### Assigned task
Up to and including the line with "## (1) The cell of the first run", restate the records below word for word, beginning with their first line.

### Data extract
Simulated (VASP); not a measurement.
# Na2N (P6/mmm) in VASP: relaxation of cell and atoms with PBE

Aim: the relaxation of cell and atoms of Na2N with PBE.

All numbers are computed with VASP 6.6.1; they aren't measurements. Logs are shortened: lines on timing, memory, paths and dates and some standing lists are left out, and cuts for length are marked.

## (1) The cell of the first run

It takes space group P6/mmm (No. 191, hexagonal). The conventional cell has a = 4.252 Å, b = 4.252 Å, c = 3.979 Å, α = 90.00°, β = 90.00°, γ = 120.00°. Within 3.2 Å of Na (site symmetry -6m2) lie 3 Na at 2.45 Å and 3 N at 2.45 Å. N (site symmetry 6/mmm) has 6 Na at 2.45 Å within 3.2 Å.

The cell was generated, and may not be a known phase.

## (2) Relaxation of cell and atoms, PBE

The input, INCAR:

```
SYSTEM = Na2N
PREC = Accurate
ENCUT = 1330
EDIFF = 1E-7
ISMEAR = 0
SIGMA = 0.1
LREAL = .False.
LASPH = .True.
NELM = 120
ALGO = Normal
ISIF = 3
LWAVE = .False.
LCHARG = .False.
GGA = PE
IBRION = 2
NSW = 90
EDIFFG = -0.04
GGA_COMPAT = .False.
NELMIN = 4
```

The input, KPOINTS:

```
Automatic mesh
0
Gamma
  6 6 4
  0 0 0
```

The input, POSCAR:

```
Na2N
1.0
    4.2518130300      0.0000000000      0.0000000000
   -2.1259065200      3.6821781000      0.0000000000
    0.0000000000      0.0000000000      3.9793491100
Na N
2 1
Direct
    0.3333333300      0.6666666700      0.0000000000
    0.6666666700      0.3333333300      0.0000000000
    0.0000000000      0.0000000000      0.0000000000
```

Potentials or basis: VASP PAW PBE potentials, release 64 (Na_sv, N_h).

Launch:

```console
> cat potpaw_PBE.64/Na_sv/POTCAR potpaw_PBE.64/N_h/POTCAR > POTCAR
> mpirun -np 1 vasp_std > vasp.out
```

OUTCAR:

### Result
Simulated (VASP); not a measurement.
# Na2N (P6/mmm) in VASP: relaxation of cell and atoms with PBE

Aim: the relaxation of cell and atoms of Na2N with PBE.

All numbers are computed with VASP 6.6.1; they aren't measurements. Logs are shortened: lines on timing, memory, paths and dates and some standing lists are left out, and cuts for length are marked.

## (1) The cell of the first run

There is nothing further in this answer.